**Required action**
What you need to produce from the material below is an exact transcription of the lines from the one with "Lengths are in" through the one with "- Spin: not polarised", both included, and no other line.

=== Begin Enclosure ===

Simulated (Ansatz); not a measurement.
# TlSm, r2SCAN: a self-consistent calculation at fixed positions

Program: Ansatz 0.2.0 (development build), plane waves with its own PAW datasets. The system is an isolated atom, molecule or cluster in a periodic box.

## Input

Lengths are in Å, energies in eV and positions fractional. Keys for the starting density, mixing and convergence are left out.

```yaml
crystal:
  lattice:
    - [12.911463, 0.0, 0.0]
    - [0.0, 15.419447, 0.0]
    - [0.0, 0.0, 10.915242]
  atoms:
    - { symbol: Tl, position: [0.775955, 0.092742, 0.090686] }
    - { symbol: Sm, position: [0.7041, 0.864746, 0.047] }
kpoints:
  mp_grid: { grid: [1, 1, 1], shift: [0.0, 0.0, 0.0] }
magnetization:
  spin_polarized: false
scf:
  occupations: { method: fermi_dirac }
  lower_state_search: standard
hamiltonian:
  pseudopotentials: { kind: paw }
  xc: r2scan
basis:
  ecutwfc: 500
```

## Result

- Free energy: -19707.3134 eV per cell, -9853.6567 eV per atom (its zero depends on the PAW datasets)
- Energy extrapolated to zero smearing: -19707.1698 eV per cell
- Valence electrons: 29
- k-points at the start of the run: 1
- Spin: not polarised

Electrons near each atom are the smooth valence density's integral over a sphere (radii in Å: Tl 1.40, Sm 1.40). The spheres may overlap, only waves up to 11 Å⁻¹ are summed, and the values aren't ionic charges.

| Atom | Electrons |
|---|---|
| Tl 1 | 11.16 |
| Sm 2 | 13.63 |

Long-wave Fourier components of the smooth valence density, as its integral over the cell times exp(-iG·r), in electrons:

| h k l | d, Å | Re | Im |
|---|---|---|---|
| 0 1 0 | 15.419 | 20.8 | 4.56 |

=== End Enclosure ===

**Task solution**
Lengths are in Å, energies in eV and positions fractional. Keys for the starting density, mixing and convergence are left out.

```yaml
crystal:
  lattice:
    - [12.911463, 0.0, 0.0]
    - [0.0, 15.419447, 0.0]
    - [0.0, 0.0, 10.915242]
  atoms:
    - { symbol: Tl, position: [0.775955, 0.092742, 0.090686] }
    - { symbol: Sm, position: [0.7041, 0.864746, 0.047] }
kpoints:
  mp_grid: { grid: [1, 1, 1], shift: [0.0, 0.0, 0.0] }
magnetization:
  spin_polarized: false
scf:
  occupations: { method: fermi_dirac }
  lower_state_search: standard
hamiltonian:
  pseudopotentials: { kind: paw }
  xc: r2scan
basis:
  ecutwfc: 500
```

## Result

- Free energy: -19707.3134 eV per cell, -9853.6567 eV per atom (its zero depends on the PAW datasets)
- Energy extrapolated to zero smearing: -19707.1698 eV per cell
- Valence electrons: 29
- k-points at the start of the run: 1
- Spin: not polarised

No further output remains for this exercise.